### Activity
Write out each entry, exactly the way it appears.

*** Begin section ***
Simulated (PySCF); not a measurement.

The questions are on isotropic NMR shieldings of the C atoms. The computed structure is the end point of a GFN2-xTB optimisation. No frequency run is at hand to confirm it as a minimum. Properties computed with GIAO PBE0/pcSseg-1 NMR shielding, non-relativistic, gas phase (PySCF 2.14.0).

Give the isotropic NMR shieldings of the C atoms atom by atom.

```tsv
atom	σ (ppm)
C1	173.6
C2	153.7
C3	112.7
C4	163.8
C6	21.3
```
*** End section ***

### Your solution
Simulated (PySCF); not a measurement.

The questions are on isotropic NMR shieldings of the C atoms. The computed structure is the end point of a GFN2-xTB optimisation. No frequency run is at hand to confirm it as a minimum. Properties computed with GIAO PBE0/pcSseg-1 NMR shielding, non-relativistic, gas phase (PySCF 2.14.0).

Give the isotropic NMR shieldings of the C atoms atom by atom.

```tsv
atom	σ (ppm)
C1	173.6
C2	153.7
C3	112.7
C4	163.8
C6	21.3
```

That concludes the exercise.